### Source data
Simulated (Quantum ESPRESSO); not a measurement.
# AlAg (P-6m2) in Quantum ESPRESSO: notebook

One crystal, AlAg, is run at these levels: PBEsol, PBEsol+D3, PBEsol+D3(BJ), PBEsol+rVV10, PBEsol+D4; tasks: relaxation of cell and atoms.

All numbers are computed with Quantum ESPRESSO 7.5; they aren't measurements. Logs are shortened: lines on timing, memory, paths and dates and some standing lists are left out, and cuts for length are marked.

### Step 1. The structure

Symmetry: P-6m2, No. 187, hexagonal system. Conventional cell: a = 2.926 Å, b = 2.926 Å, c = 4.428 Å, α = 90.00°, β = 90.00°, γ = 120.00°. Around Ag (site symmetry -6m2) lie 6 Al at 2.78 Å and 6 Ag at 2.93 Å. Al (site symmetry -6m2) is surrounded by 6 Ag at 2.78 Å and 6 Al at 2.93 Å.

### Work instruction
Set out the entries once more, word for word.

### Task output
Simulated (Quantum ESPRESSO); not a measurement.
# AlAg (P-6m2) in Quantum ESPRESSO: notebook

One crystal, AlAg, is run at these levels: PBEsol, PBEsol+D3, PBEsol+D3(BJ), PBEsol+rVV10, PBEsol+D4; tasks: relaxation of cell and atoms.

All numbers are computed with Quantum ESPRESSO 7.5; they aren't measurements. Logs are shortened: lines on timing, memory, paths and dates and some standing lists are left out, and cuts for length are marked.

### Step 1. The structure

Symmetry: P-6m2, No. 187, hexagonal system. Conventional cell: a = 2.926 Å, b = 2.926 Å, c = 4.428 Å, α = 90.00°, β = 90.00°, γ = 120.00°. Around Ag (site symmetry -6m2) lie 6 Al at 2.78 Å and 6 Ag at 2.93 Å. Al (site symmetry -6m2) is surrounded by 6 Ag at 2.78 Å and 6 Al at 2.93 Å.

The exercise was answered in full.